▶ [Listed records]:
━━━
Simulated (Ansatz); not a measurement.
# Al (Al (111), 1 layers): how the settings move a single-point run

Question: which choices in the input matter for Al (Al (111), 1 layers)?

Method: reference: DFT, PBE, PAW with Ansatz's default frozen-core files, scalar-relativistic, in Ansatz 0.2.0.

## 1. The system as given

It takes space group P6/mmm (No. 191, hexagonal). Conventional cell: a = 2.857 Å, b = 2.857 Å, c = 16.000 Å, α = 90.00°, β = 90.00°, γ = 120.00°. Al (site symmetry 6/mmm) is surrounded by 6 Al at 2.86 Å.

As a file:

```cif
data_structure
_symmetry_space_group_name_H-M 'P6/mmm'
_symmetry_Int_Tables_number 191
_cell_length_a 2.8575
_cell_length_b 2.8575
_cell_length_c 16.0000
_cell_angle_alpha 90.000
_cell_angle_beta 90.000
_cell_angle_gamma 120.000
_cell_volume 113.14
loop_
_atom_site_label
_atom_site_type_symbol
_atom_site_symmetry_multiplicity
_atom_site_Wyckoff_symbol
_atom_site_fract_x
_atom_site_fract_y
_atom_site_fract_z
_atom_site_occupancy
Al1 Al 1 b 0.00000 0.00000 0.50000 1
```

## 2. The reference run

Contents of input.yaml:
━━━

▶ [Work order]:
Copy only the entries from the first line to the line with "Question: which choices", each exactly as it appears.

▶ [Response box]:
Simulated (Ansatz); not a measurement.
# Al (Al (111), 1 layers): how the settings move a single-point run

Question: which choices in the input matter for Al (Al (111), 1 layers)?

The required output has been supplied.